■ Activity
Lines from the top of the entries down to the line with "## 1. The molecule as given" must be set down exactly as they stand, with both ends retained.

■ Data extracts
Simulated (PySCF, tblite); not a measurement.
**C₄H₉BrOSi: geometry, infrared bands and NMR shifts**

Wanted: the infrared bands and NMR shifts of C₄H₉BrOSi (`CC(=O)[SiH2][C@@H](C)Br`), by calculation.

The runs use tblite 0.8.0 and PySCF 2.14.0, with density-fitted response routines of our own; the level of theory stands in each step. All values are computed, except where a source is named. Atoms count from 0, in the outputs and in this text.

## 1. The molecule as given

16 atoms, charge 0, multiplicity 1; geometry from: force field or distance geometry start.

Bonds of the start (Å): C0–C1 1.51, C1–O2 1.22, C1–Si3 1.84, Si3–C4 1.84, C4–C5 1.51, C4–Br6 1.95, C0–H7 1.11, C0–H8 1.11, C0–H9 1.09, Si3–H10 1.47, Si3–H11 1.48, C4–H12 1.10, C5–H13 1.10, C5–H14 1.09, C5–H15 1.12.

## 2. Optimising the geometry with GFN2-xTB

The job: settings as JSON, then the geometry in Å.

■ Task output
Simulated (PySCF, tblite); not a measurement.
**C₄H₉BrOSi: geometry, infrared bands and NMR shifts**

Wanted: the infrared bands and NMR shifts of C₄H₉BrOSi (`CC(=O)[SiH2][C@@H](C)Br`), by calculation.

The runs use tblite 0.8.0 and PySCF 2.14.0, with density-fitted response routines of our own; the level of theory stands in each step. All values are computed, except where a source is named. Atoms count from 0, in the outputs and in this text.

## 1. The molecule as given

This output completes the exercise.